§ Assignment
Your task is to print all of the data word for word.

§ Data supplied
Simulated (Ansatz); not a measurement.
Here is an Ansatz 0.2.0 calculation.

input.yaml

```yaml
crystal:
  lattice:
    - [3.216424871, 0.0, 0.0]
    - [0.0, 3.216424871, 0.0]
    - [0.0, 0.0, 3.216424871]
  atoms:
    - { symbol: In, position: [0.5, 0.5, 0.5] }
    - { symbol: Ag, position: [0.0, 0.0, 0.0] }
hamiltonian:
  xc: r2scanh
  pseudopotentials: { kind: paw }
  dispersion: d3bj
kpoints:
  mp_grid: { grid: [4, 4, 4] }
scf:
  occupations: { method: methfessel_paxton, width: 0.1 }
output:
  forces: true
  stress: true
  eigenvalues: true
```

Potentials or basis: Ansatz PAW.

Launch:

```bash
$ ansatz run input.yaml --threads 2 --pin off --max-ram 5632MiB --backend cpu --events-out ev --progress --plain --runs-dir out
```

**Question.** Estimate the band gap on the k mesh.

§ Written reply
Simulated (Ansatz); not a measurement.
Here is an Ansatz 0.2.0 calculation.

input.yaml

```yaml
crystal:
  lattice:
    - [3.216424871, 0.0, 0.0]
    - [0.0, 3.216424871, 0.0]
    - [0.0, 0.0, 3.216424871]
  atoms:
    - { symbol: In, position: [0.5, 0.5, 0.5] }
    - { symbol: Ag, position: [0.0, 0.0, 0.0] }
hamiltonian:
  xc: r2scanh
  pseudopotentials: { kind: paw }
  dispersion: d3bj
kpoints:
  mp_grid: { grid: [4, 4, 4] }
scf:
  occupations: { method: methfessel_paxton, width: 0.1 }
output:
  forces: true
  stress: true
  eigenvalues: true
```

Potentials or basis: Ansatz PAW.

Launch:

```bash
$ ansatz run input.yaml --threads 2 --pin off --max-ram 5632MiB --backend cpu --events-out ev --progress --plain --runs-dir out
```

**Question.** Estimate the band gap on the k mesh.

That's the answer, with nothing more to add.